┌──

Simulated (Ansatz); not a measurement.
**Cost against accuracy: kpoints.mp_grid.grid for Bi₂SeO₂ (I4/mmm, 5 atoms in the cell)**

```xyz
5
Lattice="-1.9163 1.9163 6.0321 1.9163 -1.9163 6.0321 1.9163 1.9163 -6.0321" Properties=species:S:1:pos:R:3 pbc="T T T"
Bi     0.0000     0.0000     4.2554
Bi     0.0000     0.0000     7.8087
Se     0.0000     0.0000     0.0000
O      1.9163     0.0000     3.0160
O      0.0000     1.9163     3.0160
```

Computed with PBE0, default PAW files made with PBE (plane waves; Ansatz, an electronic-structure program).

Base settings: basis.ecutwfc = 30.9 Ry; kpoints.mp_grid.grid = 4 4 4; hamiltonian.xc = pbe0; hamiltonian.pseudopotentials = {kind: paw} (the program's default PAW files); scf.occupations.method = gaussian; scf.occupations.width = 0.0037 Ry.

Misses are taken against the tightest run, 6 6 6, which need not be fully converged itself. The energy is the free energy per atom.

└──

Requirement :: Repeat the material above precisely.

Exercise result ::
Simulated (Ansatz); not a measurement.
**Cost against accuracy: kpoints.mp_grid.grid for Bi₂SeO₂ (I4/mmm, 5 atoms in the cell)**

```xyz
5
Lattice="-1.9163 1.9163 6.0321 1.9163 -1.9163 6.0321 1.9163 1.9163 -6.0321" Properties=species:S:1:pos:R:3 pbc="T T T"
Bi     0.0000     0.0000     4.2554
Bi     0.0000     0.0000     7.8087
Se     0.0000     0.0000     0.0000
O      1.9163     0.0000     3.0160
O      0.0000     1.9163     3.0160
```

Computed with PBE0, default PAW files made with PBE (plane waves; Ansatz, an electronic-structure program).

Base settings: basis.ecutwfc = 30.9 Ry; kpoints.mp_grid.grid = 4 4 4; hamiltonian.xc = pbe0; hamiltonian.pseudopotentials = {kind: paw} (the program's default PAW files); scf.occupations.method = gaussian; scf.occupations.width = 0.0037 Ry.

Misses are taken against the tightest run, 6 6 6, which need not be fully converged itself. The energy is the free energy per atom.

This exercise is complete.